ENTRIES SHOWN: Begin

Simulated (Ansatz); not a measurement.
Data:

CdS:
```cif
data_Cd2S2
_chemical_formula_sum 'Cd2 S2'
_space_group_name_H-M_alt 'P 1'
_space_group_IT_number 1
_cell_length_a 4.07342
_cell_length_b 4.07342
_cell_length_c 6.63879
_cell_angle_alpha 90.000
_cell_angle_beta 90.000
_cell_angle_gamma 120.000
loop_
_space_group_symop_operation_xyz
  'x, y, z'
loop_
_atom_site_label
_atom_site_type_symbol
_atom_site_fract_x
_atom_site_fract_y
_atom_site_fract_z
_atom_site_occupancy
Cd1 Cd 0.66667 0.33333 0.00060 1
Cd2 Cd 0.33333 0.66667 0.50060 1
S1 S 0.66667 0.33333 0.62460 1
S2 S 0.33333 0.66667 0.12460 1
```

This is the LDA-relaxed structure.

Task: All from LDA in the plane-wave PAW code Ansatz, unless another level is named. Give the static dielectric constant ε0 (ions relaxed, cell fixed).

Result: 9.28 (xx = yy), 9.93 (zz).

ENTRIES SHOWN: End

The answer must consist of every entry, set down exactly as given.

◆ **WRITTEN SOLUTION**
Simulated (Ansatz); not a measurement.
Data:

CdS:
```cif
data_Cd2S2
_chemical_formula_sum 'Cd2 S2'
_space_group_name_H-M_alt 'P 1'
_space_group_IT_number 1
_cell_length_a 4.07342
_cell_length_b 4.07342
_cell_length_c 6.63879
_cell_angle_alpha 90.000
_cell_angle_beta 90.000
_cell_angle_gamma 120.000
loop_
_space_group_symop_operation_xyz
  'x, y, z'
loop_
_atom_site_label
_atom_site_type_symbol
_atom_site_fract_x
_atom_site_fract_y
_atom_site_fract_z
_atom_site_occupancy
Cd1 Cd 0.66667 0.33333 0.00060 1
Cd2 Cd 0.33333 0.66667 0.50060 1
S1 S 0.66667 0.33333 0.62460 1
S2 S 0.33333 0.66667 0.12460 1
```

This is the LDA-relaxed structure.

Task: All from LDA in the plane-wave PAW code Ansatz, unless another level is named. Give the static dielectric constant ε0 (ions relaxed, cell fixed).

Result: 9.28 (xx = yy), 9.93 (zz).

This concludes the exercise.